Work instruction: Please print the entries below exactly, from the line with "Atoms are numbered in the order listed." through the line with "Structure from Materials", including both of those lines and leaving out all others.

Information:
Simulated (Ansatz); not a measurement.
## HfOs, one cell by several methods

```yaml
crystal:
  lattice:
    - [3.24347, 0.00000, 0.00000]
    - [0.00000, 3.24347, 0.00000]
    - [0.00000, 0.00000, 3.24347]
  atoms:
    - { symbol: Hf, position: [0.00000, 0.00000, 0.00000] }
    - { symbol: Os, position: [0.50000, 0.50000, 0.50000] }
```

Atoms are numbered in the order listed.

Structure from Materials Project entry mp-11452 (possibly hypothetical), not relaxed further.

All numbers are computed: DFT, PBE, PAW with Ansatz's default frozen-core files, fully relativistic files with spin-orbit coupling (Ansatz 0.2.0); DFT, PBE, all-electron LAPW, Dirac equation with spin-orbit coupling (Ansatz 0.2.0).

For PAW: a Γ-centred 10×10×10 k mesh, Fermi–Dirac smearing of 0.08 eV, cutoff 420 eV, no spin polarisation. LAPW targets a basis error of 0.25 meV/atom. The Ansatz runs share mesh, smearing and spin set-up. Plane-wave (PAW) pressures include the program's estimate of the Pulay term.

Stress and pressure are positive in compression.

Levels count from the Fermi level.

Your response:
Atoms are numbered in the order listed.

Structure from Materials Project entry mp-11452 (possibly hypothetical), not relaxed further.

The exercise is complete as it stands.